- _Supplied entries_:
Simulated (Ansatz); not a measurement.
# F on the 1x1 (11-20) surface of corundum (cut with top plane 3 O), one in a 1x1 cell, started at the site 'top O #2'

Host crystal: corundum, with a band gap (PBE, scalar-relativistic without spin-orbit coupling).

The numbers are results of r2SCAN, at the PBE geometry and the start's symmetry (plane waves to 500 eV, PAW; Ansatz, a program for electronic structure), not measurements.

- _Required action_: Reproduce the whole listing verbatim, leaving every line as it was.

- _Worked solution_:
Simulated (Ansatz); not a measurement.
# F on the 1x1 (11-20) surface of corundum (cut with top plane 3 O), one in a 1x1 cell, started at the site 'top O #2'

Host crystal: corundum, with a band gap (PBE, scalar-relativistic without spin-orbit coupling).

The numbers are results of r2SCAN, at the PBE geometry and the start's symmetry (plane waves to 500 eV, PAW; Ansatz, a program for electronic structure), not measurements.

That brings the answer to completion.